ASSIGNED TASK: Nothing outside the range is wanted. Repeat exactly the lines below from the one with "520 | 500 |" through the one with "the same quantities?".

○ ○ ○ ○ ○ ○ ○
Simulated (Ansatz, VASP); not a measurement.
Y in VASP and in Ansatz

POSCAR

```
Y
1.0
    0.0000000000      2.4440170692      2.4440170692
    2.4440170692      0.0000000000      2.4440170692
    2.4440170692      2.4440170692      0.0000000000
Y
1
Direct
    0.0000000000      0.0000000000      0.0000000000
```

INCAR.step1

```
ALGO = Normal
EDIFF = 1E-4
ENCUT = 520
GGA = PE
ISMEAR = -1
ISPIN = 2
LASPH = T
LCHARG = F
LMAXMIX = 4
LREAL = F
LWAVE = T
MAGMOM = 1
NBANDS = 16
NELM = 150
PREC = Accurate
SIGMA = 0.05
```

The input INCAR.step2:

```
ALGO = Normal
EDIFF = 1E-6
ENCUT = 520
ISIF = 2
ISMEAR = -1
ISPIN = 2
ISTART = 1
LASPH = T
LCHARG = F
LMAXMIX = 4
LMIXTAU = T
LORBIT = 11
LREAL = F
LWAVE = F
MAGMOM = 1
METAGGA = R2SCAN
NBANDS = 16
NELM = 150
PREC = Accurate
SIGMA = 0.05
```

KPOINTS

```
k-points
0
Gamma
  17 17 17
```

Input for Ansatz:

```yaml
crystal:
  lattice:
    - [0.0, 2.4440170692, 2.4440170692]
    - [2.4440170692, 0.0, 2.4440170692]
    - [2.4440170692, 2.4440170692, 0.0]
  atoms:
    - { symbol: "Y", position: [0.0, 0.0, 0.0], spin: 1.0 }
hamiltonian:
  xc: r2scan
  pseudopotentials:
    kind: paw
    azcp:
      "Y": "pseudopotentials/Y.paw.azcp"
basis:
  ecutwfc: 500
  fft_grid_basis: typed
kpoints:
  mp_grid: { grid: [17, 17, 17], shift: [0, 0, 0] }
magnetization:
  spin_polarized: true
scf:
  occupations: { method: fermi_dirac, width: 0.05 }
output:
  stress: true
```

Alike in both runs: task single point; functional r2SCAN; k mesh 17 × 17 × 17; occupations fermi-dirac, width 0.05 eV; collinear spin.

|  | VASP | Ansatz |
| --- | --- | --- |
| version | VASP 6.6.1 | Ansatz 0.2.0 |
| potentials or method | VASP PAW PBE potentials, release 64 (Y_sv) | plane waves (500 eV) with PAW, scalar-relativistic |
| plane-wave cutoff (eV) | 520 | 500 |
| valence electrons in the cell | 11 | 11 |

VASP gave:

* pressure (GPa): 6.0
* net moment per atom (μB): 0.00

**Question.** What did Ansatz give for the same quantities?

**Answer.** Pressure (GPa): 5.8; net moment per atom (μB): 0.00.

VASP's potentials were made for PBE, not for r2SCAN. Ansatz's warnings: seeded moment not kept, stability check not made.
○ ○ ○ ○ ○ ○ ○

RESPONSE AREA:
| plane-wave cutoff (eV) | 520 | 500 |
| valence electrons in the cell | 11 | 11 |

VASP gave:

* pressure (GPa): 6.0
* net moment per atom (μB): 0.00

**Question.** What did Ansatz give for the same quantities?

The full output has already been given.